__________

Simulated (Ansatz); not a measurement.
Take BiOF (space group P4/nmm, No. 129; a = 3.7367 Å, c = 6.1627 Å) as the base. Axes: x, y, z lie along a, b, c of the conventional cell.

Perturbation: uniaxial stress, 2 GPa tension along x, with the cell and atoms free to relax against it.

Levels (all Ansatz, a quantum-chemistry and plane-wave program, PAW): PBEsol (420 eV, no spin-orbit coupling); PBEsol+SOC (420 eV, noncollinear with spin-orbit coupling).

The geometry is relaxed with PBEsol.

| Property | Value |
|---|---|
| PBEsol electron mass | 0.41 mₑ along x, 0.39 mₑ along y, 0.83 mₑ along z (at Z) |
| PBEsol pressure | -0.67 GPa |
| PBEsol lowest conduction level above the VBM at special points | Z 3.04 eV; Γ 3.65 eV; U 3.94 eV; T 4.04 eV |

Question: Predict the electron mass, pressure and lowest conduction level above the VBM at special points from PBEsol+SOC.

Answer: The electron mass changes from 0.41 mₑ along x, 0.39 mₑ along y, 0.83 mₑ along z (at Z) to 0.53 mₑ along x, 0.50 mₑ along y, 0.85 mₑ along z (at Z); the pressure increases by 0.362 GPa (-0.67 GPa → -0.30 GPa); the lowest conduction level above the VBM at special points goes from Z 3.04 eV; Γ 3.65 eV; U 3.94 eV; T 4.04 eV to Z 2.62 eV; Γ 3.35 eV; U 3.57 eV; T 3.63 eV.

__________

Exercise
Every line of the data should be copied exactly.

Reply
Simulated (Ansatz); not a measurement.
Take BiOF (space group P4/nmm, No. 129; a = 3.7367 Å, c = 6.1627 Å) as the base. Axes: x, y, z lie along a, b, c of the conventional cell.

Perturbation: uniaxial stress, 2 GPa tension along x, with the cell and atoms free to relax against it.

Levels (all Ansatz, a quantum-chemistry and plane-wave program, PAW): PBEsol (420 eV, no spin-orbit coupling); PBEsol+SOC (420 eV, noncollinear with spin-orbit coupling).

The geometry is relaxed with PBEsol.

| Property | Value |
|---|---|
| PBEsol electron mass | 0.41 mₑ along x, 0.39 mₑ along y, 0.83 mₑ along z (at Z) |
| PBEsol pressure | -0.67 GPa |
| PBEsol lowest conduction level above the VBM at special points | Z 3.04 eV; Γ 3.65 eV; U 3.94 eV; T 4.04 eV |

Question: Predict the electron mass, pressure and lowest conduction level above the VBM at special points from PBEsol+SOC.

Answer: The electron mass changes from 0.41 mₑ along x, 0.39 mₑ along y, 0.83 mₑ along z (at Z) to 0.53 mₑ along x, 0.50 mₑ along y, 0.85 mₑ along z (at Z); the pressure increases by 0.362 GPa (-0.67 GPa → -0.30 GPa); the lowest conduction level above the VBM at special points goes from Z 3.04 eV; Γ 3.65 eV; U 3.94 eV; T 4.04 eV to Z 2.62 eV; Γ 3.35 eV; U 3.57 eV; T 3.63 eV.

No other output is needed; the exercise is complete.